> _Activity_
Send back all of the records, each one exactly as written.

> _Supplied data_
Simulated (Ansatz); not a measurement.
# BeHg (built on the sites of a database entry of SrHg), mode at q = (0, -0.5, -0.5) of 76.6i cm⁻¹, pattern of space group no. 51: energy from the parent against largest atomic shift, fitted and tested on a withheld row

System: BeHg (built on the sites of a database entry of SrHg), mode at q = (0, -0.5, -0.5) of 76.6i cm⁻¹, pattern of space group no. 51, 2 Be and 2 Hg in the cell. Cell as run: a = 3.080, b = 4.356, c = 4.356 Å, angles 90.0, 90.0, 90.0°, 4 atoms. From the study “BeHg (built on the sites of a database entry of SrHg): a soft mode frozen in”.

> _Task response_
Simulated (Ansatz); not a measurement.
# BeHg (built on the sites of a database entry of SrHg), mode at q = (0, -0.5, -0.5) of 76.6i cm⁻¹, pattern of space group no. 51: energy from the parent against largest atomic shift, fitted and tested on a withheld row

System: BeHg (built on the sites of a database entry of SrHg), mode at q = (0, -0.5, -0.5) of 76.6i cm⁻¹, pattern of space group no. 51, 2 Be and 2 Hg in the cell. Cell as run: a = 3.080, b = 4.356, c = 4.356 Å, angles 90.0, 90.0, 90.0°, 4 atoms. From the study “BeHg (built on the sites of a database entry of SrHg): a soft mode frozen in”.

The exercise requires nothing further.